[Start of Attachment]

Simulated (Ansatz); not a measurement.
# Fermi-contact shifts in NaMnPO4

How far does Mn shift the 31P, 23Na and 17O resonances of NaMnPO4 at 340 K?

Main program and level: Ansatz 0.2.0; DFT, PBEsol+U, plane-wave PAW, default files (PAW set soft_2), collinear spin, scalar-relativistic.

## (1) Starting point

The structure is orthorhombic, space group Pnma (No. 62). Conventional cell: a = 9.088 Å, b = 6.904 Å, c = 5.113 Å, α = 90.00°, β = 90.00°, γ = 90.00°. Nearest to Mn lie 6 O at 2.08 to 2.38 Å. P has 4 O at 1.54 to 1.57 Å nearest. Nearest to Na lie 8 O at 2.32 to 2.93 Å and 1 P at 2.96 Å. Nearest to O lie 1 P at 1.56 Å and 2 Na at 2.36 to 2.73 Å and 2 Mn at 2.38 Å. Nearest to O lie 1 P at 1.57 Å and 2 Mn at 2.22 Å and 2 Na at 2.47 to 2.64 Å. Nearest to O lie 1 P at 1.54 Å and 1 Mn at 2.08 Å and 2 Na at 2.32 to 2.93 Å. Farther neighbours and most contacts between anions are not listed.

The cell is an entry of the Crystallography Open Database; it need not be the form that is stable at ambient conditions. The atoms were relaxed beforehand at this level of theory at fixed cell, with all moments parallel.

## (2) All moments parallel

[End of Attachment]

Your reply should consist of the records, duplicated exactly.

Exercise result
Simulated (Ansatz); not a measurement.
# Fermi-contact shifts in NaMnPO4

How far does Mn shift the 31P, 23Na and 17O resonances of NaMnPO4 at 340 K?

Main program and level: Ansatz 0.2.0; DFT, PBEsol+U, plane-wave PAW, default files (PAW set soft_2), collinear spin, scalar-relativistic.

## (1) Starting point

The structure is orthorhombic, space group Pnma (No. 62). Conventional cell: a = 9.088 Å, b = 6.904 Å, c = 5.113 Å, α = 90.00°, β = 90.00°, γ = 90.00°. Nearest to Mn lie 6 O at 2.08 to 2.38 Å. P has 4 O at 1.54 to 1.57 Å nearest. Nearest to Na lie 8 O at 2.32 to 2.93 Å and 1 P at 2.96 Å. Nearest to O lie 1 P at 1.56 Å and 2 Na at 2.36 to 2.73 Å and 2 Mn at 2.38 Å. Nearest to O lie 1 P at 1.57 Å and 2 Mn at 2.22 Å and 2 Na at 2.47 to 2.64 Å. Nearest to O lie 1 P at 1.54 Å and 1 Mn at 2.08 Å and 2 Na at 2.32 to 2.93 Å. Farther neighbours and most contacts between anions are not listed.

The cell is an entry of the Crystallography Open Database; it need not be the form that is stable at ambient conditions. The atoms were relaxed beforehand at this level of theory at fixed cell, with all moments parallel.

## (2) All moments parallel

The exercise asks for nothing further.